WORK ITEM: Once the line with "The system is CmGe2." is found in the data, output it and each following line exactly, up to and including the line with "Levels at points", and nothing before or after.

=== RECORD SET ===
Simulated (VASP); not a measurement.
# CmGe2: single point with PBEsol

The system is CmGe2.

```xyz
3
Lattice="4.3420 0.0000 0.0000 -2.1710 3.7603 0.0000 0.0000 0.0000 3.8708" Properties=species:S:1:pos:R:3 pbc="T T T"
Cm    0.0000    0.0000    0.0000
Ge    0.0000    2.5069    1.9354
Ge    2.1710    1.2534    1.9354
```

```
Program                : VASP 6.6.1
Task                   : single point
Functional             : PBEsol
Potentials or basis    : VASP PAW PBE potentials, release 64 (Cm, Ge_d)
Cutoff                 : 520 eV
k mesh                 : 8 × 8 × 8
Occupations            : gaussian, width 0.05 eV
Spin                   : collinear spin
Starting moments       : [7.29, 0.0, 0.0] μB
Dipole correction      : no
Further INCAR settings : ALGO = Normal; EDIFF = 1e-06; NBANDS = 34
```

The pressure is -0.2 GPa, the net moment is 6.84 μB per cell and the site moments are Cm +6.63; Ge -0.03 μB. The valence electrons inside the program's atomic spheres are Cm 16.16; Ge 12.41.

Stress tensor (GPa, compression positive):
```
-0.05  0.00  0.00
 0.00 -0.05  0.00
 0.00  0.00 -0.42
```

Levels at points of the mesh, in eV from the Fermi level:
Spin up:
===

TASK ANSWER:
The system is CmGe2.

```xyz
3
Lattice="4.3420 0.0000 0.0000 -2.1710 3.7603 0.0000 0.0000 0.0000 3.8708" Properties=species:S:1:pos:R:3 pbc="T T T"
Cm    0.0000    0.0000    0.0000
Ge    0.0000    2.5069    1.9354
Ge    2.1710    1.2534    1.9354
```

```
Program                : VASP 6.6.1
Task                   : single point
Functional             : PBEsol
Potentials or basis    : VASP PAW PBE potentials, release 64 (Cm, Ge_d)
Cutoff                 : 520 eV
k mesh                 : 8 × 8 × 8
Occupations            : gaussian, width 0.05 eV
Spin                   : collinear spin
Starting moments       : [7.29, 0.0, 0.0] μB
Dipole correction      : no
Further INCAR settings : ALGO = Normal; EDIFF = 1e-06; NBANDS = 34
```

The pressure is -0.2 GPa, the net moment is 6.84 μB per cell and the site moments are Cm +6.63; Ge -0.03 μB. The valence electrons inside the program's atomic spheres are Cm 16.16; Ge 12.41.

Stress tensor (GPa, compression positive):
```
-0.05  0.00  0.00
 0.00 -0.05  0.00
 0.00  0.00 -0.42
```

Levels at points of the mesh, in eV from the Fermi level:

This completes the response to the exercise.